Activity: Beginning with the line below that contains "The run is started by" and ending with the line that contains "Wall time 55", copy every line exactly. Copy nothing else.

Data records:
· · ·
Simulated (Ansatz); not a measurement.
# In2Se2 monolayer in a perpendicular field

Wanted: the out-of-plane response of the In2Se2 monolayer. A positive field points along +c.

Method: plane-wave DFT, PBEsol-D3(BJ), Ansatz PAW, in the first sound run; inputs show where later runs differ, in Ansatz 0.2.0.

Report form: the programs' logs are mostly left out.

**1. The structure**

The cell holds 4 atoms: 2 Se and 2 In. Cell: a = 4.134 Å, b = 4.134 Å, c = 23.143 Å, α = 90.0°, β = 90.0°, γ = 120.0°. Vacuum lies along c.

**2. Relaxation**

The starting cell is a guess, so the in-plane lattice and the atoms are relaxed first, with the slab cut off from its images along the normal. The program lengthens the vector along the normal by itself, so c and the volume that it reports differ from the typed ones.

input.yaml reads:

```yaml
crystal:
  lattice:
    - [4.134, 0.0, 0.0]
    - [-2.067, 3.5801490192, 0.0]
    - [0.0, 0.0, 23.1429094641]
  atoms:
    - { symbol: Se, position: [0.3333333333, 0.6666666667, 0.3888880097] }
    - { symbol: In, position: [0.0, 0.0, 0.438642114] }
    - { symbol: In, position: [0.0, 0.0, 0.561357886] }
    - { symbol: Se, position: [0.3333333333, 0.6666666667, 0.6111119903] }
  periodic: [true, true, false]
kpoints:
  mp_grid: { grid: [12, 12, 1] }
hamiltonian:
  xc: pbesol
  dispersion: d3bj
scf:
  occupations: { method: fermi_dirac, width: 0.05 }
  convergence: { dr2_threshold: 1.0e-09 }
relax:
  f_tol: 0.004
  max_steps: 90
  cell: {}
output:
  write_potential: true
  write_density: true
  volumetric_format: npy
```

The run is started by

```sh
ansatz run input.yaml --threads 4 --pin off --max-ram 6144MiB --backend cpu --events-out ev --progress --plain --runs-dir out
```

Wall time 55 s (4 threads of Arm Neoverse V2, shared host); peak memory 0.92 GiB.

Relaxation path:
· · ·

Answer space:
The run is started by

```sh
ansatz run input.yaml --threads 4 --pin off --max-ram 6144MiB --backend cpu --events-out ev --progress --plain --runs-dir out
```

Wall time 55 s (4 threads of Arm Neoverse V2, shared host); peak memory 0.92 GiB.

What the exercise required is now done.